* _Exercise_
What is needed is an exact transcription of every record.

═════ Material shown

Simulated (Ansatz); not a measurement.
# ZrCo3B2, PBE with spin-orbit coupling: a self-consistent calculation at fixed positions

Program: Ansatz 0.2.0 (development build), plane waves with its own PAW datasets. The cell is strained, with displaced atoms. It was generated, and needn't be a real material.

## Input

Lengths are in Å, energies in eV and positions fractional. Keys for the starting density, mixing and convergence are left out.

══════════

* _Task result_
Simulated (Ansatz); not a measurement.
# ZrCo3B2, PBE with spin-orbit coupling: a self-consistent calculation at fixed positions

Program: Ansatz 0.2.0 (development build), plane waves with its own PAW datasets. The cell is strained, with displaced atoms. It was generated, and needn't be a real material.

## Input

Lengths are in Å, energies in eV and positions fractional. Keys for the starting density, mixing and convergence are left out.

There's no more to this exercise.